Using the listing below, print exactly everything from the line with "# Angle-resolved view" down to the line with "Analysers record intensity", both included, and nothing more.

*** Opening Extracted material ***
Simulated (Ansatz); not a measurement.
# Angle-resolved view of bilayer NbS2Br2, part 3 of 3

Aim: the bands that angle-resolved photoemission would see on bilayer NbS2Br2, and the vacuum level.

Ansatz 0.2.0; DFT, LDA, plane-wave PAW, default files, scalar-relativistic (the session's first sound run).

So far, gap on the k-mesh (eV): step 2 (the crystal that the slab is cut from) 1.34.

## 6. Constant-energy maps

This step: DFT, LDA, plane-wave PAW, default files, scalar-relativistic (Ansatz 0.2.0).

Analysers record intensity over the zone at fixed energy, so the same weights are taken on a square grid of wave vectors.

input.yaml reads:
*** Closing Extracted material ***

#### Exercise response:
# Angle-resolved view of bilayer NbS2Br2, part 3 of 3

Aim: the bands that angle-resolved photoemission would see on bilayer NbS2Br2, and the vacuum level.

Ansatz 0.2.0; DFT, LDA, plane-wave PAW, default files, scalar-relativistic (the session's first sound run).

So far, gap on the k-mesh (eV): step 2 (the crystal that the slab is cut from) 1.34.

## 6. Constant-energy maps

This step: DFT, LDA, plane-wave PAW, default files, scalar-relativistic (Ansatz 0.2.0).

Analysers record intensity over the zone at fixed energy, so the same weights are taken on a square grid of wave vectors.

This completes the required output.